_Required action_
Type out every line below exactly as it reads.

_Source data_
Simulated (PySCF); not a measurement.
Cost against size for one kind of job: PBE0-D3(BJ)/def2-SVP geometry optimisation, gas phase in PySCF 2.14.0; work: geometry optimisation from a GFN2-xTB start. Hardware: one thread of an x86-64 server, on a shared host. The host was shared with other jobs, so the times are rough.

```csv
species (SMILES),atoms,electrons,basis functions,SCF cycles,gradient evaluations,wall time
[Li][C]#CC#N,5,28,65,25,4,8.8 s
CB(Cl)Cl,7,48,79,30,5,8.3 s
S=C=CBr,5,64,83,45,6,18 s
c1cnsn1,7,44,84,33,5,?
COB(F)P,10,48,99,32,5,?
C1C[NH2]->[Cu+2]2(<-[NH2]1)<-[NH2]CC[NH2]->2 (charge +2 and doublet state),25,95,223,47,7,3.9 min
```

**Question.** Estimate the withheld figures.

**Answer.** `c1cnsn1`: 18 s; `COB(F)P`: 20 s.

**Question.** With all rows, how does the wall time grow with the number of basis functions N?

_Task result_
Simulated (PySCF); not a measurement.
Cost against size for one kind of job: PBE0-D3(BJ)/def2-SVP geometry optimisation, gas phase in PySCF 2.14.0; work: geometry optimisation from a GFN2-xTB start. Hardware: one thread of an x86-64 server, on a shared host. The host was shared with other jobs, so the times are rough.

```csv
species (SMILES),atoms,electrons,basis functions,SCF cycles,gradient evaluations,wall time
[Li][C]#CC#N,5,28,65,25,4,8.8 s
CB(Cl)Cl,7,48,79,30,5,8.3 s
S=C=CBr,5,64,83,45,6,18 s
c1cnsn1,7,44,84,33,5,?
COB(F)P,10,48,99,32,5,?
C1C[NH2]->[Cu+2]2(<-[NH2]1)<-[NH2]CC[NH2]->2 (charge +2 and doublet state),25,95,223,47,7,3.9 min
```

**Question.** Estimate the withheld figures.

**Answer.** `c1cnsn1`: 18 s; `COB(F)P`: 20 s.

**Question.** With all rows, how does the wall time grow with the number of basis functions N?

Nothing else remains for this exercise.